[[ Data, beginning ]]

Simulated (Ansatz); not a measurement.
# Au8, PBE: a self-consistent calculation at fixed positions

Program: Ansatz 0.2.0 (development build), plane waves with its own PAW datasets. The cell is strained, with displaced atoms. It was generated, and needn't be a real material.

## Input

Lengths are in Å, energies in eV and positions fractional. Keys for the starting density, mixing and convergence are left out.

[[ Data, end ]]

Assigned task ::
Every record must be output again with its wording unchanged.

Expected answer ::
Simulated (Ansatz); not a measurement.
# Au8, PBE: a self-consistent calculation at fixed positions

Program: Ansatz 0.2.0 (development build), plane waves with its own PAW datasets. The cell is strained, with displaced atoms. It was generated, and needn't be a real material.

## Input

Lengths are in Å, energies in eV and positions fractional. Keys for the starting density, mixing and convergence are left out.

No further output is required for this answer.